(Assignment)
Will you return, word for word, only the lines from the top of the data below down to and including the one with "(Cell as relaxed with PBE.)"?

(Listed entries)
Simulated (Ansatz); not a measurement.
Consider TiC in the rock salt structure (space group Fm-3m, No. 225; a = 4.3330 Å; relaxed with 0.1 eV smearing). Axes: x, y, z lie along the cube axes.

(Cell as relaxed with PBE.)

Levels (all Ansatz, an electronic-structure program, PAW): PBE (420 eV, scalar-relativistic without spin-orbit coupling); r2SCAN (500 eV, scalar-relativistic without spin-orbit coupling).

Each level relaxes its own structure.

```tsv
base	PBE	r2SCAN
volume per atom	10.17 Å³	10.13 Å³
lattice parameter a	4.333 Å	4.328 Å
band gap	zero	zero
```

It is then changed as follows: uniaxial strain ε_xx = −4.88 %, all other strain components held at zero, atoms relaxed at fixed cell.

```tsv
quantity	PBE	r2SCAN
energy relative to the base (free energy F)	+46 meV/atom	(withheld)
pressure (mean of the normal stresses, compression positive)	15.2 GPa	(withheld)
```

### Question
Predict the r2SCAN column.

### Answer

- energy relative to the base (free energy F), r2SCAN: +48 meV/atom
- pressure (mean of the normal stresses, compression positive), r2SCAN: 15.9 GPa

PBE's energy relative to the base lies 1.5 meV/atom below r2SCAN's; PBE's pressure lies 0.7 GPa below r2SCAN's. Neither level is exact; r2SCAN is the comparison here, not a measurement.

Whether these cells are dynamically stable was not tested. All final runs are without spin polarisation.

(Task answer)
Simulated (Ansatz); not a measurement.
Consider TiC in the rock salt structure (space group Fm-3m, No. 225; a = 4.3330 Å; relaxed with 0.1 eV smearing). Axes: x, y, z lie along the cube axes.

(Cell as relaxed with PBE.)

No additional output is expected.